RECORD EXCERPTS:
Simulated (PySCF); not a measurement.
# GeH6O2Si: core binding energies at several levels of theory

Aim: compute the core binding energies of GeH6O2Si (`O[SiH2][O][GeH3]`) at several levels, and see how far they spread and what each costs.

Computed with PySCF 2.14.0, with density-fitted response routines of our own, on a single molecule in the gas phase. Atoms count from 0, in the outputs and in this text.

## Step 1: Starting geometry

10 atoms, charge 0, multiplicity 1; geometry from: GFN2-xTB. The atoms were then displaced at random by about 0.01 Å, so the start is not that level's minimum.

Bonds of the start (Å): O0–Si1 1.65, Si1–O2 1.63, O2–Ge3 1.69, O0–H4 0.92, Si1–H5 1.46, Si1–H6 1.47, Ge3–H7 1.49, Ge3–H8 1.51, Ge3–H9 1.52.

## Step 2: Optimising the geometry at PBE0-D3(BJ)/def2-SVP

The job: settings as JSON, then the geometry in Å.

WORK REQUEST:
Output all of the material exactly.

EXPECTED ANSWER:
Simulated (PySCF); not a measurement.
# GeH6O2Si: core binding energies at several levels of theory

Aim: compute the core binding energies of GeH6O2Si (`O[SiH2][O][GeH3]`) at several levels, and see how far they spread and what each costs.

Computed with PySCF 2.14.0, with density-fitted response routines of our own, on a single molecule in the gas phase. Atoms count from 0, in the outputs and in this text.

## Step 1: Starting geometry

10 atoms, charge 0, multiplicity 1; geometry from: GFN2-xTB. The atoms were then displaced at random by about 0.01 Å, so the start is not that level's minimum.

Bonds of the start (Å): O0–Si1 1.65, Si1–O2 1.63, O2–Ge3 1.69, O0–H4 0.92, Si1–H5 1.46, Si1–H6 1.47, Ge3–H7 1.49, Ge3–H8 1.51, Ge3–H9 1.52.

## Step 2: Optimising the geometry at PBE0-D3(BJ)/def2-SVP

The job: settings as JSON, then the geometry in Å.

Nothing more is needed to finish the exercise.